__TASK ITEM__:
Reproduce all entries precisely as they are written.

◆ ◆ ◆

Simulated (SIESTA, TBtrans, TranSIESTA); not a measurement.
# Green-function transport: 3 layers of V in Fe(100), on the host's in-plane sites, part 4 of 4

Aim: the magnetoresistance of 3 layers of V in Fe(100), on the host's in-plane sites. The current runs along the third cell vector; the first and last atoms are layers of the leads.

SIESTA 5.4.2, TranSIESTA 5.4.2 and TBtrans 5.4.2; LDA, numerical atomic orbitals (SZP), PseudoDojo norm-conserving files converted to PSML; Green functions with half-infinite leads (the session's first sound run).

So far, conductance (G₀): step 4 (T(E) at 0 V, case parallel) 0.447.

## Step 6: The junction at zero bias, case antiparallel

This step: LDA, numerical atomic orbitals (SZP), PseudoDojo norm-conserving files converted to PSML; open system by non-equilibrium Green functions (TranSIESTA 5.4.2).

◆ ◆ ◆

__ANSWER SPACE__:
Simulated (SIESTA, TBtrans, TranSIESTA); not a measurement.
# Green-function transport: 3 layers of V in Fe(100), on the host's in-plane sites, part 4 of 4

Aim: the magnetoresistance of 3 layers of V in Fe(100), on the host's in-plane sites. The current runs along the third cell vector; the first and last atoms are layers of the leads.

SIESTA 5.4.2, TranSIESTA 5.4.2 and TBtrans 5.4.2; LDA, numerical atomic orbitals (SZP), PseudoDojo norm-conserving files converted to PSML; Green functions with half-infinite leads (the session's first sound run).

So far, conductance (G₀): step 4 (T(E) at 0 V, case parallel) 0.447.

## Step 6: The junction at zero bias, case antiparallel

This step: LDA, numerical atomic orbitals (SZP), PseudoDojo norm-conserving files converted to PSML; open system by non-equilibrium Green functions (TranSIESTA 5.4.2).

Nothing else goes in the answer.